# [ENTRIES SHOWN]
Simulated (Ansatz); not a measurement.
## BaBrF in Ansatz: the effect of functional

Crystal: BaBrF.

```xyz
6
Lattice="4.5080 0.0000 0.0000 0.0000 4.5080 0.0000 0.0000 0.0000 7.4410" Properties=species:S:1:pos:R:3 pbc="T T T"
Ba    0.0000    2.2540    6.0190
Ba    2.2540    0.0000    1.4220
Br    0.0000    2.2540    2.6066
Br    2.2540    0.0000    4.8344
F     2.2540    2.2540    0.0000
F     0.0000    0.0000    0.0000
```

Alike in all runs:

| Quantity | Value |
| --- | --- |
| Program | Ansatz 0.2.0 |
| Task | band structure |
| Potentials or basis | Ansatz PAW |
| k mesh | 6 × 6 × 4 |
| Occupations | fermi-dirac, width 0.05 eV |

# [BRIEF]
Copy the entire listing, keeping each line exactly as it is.

# [WORKED SOLUTION]
Simulated (Ansatz); not a measurement.
## BaBrF in Ansatz: the effect of functional

Crystal: BaBrF.

```xyz
6
Lattice="4.5080 0.0000 0.0000 0.0000 4.5080 0.0000 0.0000 0.0000 7.4410" Properties=species:S:1:pos:R:3 pbc="T T T"
Ba    0.0000    2.2540    6.0190
Ba    2.2540    0.0000    1.4220
Br    0.0000    2.2540    2.6066
Br    2.2540    0.0000    4.8344
F     2.2540    2.2540    0.0000
F     0.0000    0.0000    0.0000
```

Alike in all runs:

| Quantity | Value |
| --- | --- |
| Program | Ansatz 0.2.0 |
| Task | band structure |
| Potentials or basis | Ansatz PAW |
| k mesh | 6 × 6 × 4 |
| Occupations | fermi-dirac, width 0.05 eV |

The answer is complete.